-*-*-

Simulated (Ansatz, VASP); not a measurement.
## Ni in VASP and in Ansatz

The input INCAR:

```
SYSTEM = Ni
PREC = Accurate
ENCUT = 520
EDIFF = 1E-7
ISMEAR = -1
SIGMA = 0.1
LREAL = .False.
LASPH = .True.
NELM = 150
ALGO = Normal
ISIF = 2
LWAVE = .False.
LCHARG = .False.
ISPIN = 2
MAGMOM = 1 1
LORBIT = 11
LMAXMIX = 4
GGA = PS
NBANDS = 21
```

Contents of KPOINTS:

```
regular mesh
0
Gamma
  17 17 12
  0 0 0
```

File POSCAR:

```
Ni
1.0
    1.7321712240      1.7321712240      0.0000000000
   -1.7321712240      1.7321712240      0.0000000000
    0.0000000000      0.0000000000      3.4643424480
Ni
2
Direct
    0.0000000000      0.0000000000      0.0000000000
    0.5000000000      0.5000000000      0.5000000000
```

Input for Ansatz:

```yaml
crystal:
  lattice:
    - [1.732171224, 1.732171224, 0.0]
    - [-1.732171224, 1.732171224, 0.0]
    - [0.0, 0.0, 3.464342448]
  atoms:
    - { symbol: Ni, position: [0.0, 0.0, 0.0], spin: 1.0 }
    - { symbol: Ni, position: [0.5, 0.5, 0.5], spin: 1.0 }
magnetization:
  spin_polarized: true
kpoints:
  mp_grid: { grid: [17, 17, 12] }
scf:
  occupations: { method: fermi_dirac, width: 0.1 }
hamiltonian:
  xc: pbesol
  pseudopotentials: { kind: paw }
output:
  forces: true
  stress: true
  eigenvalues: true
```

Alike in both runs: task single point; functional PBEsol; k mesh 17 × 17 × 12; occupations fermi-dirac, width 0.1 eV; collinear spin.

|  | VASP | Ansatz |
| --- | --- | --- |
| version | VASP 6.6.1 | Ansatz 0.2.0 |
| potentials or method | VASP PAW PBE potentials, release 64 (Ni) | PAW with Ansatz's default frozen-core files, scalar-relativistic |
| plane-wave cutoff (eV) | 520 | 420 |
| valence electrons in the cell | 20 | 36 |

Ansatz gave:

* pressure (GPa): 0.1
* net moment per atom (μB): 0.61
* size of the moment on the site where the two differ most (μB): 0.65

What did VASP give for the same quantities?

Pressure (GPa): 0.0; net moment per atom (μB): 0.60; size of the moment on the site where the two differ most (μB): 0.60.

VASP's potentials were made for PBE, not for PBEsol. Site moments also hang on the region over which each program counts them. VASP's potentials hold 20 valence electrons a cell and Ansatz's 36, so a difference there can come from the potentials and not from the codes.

-*-*-

Could you set down, exactly as written, the lines above between the one holding "Ansatz 0.2.0 |" and the one holding "Pressure (GPa): 0.0;", inclusive, and nothing more?

■ Answer box:
| version | VASP 6.6.1 | Ansatz 0.2.0 |
| potentials or method | VASP PAW PBE potentials, release 64 (Ni) | PAW with Ansatz's default frozen-core files, scalar-relativistic |
| plane-wave cutoff (eV) | 520 | 420 |
| valence electrons in the cell | 20 | 36 |

Ansatz gave:

* pressure (GPa): 0.1
* net moment per atom (μB): 0.61
* size of the moment on the site where the two differ most (μB): 0.65

What did VASP give for the same quantities?

Pressure (GPa): 0.0; net moment per atom (μB): 0.60; size of the moment on the site where the two differ most (μB): 0.60.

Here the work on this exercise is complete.